*Required action:*
In the listing below, print exactly the lines from the first through the one that contains "Figure 1. (a)".

═══ Entries supplied

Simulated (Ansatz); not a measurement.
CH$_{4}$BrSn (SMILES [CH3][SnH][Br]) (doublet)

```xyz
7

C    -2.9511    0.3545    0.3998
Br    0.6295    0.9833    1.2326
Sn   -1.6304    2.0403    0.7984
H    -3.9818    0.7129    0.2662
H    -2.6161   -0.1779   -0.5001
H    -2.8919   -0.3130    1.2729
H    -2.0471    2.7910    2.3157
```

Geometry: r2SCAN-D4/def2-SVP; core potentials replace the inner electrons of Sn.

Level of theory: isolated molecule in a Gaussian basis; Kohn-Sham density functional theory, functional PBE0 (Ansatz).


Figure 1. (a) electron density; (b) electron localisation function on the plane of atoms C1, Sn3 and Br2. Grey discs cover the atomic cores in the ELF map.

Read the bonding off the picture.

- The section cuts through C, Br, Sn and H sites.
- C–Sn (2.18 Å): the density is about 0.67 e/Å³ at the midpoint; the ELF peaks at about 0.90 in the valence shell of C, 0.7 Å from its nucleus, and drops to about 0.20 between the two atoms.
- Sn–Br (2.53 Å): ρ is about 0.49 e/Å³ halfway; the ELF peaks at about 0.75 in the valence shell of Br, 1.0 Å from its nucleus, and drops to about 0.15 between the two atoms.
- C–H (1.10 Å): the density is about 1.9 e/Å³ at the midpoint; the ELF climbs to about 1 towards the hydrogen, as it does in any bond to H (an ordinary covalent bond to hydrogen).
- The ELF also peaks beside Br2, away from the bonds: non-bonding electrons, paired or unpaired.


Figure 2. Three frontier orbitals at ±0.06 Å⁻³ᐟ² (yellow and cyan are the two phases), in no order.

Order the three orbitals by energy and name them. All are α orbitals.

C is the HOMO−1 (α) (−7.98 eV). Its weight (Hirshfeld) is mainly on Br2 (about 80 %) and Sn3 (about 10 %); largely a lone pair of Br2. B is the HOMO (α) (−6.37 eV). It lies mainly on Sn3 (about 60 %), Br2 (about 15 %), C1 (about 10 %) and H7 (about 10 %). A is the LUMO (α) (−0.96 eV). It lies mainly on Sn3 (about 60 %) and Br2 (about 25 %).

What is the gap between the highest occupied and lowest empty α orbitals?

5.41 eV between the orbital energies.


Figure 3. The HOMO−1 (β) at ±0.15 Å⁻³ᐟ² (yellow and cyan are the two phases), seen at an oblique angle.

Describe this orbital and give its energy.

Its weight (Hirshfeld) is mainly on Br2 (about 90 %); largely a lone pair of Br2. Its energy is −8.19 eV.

══════

*Exercise result:*
Simulated (Ansatz); not a measurement.
CH$_{4}$BrSn (SMILES [CH3][SnH][Br]) (doublet)

```xyz
7

C    -2.9511    0.3545    0.3998
Br    0.6295    0.9833    1.2326
Sn   -1.6304    2.0403    0.7984
H    -3.9818    0.7129    0.2662
H    -2.6161   -0.1779   -0.5001
H    -2.8919   -0.3130    1.2729
H    -2.0471    2.7910    2.3157
```

Geometry: r2SCAN-D4/def2-SVP; core potentials replace the inner electrons of Sn.

Level of theory: isolated molecule in a Gaussian basis; Kohn-Sham density functional theory, functional PBE0 (Ansatz).


Figure 1. (a) electron density; (b) electron localisation function on the plane of atoms C1, Sn3 and Br2. Grey discs cover the atomic cores in the ELF map.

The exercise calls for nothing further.